____________________
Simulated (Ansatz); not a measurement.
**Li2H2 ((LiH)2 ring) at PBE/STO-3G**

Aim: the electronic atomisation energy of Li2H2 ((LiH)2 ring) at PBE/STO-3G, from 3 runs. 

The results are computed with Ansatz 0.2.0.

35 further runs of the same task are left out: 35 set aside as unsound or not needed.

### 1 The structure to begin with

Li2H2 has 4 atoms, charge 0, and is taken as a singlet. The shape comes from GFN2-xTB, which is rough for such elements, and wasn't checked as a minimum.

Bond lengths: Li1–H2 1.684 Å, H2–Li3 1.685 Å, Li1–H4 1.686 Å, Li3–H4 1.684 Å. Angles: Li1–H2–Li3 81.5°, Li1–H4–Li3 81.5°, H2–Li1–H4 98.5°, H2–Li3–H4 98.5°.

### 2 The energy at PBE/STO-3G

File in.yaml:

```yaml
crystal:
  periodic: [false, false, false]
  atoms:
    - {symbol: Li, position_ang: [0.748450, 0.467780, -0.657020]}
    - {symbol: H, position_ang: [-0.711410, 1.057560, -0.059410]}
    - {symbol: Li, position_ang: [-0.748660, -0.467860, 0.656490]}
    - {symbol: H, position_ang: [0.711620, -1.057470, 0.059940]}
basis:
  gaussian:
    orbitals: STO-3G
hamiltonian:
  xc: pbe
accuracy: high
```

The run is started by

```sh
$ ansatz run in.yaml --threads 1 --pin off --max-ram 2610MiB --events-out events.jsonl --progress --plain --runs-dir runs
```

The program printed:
____________________

Assignment: Restate word for word only the lines running from the beginning of the data to the line holding "35 further runs", both included.

Response:
Simulated (Ansatz); not a measurement.
**Li2H2 ((LiH)2 ring) at PBE/STO-3G**

Aim: the electronic atomisation energy of Li2H2 ((LiH)2 ring) at PBE/STO-3G, from 3 runs. 

The results are computed with Ansatz 0.2.0.

35 further runs of the same task are left out: 35 set aside as unsound or not needed.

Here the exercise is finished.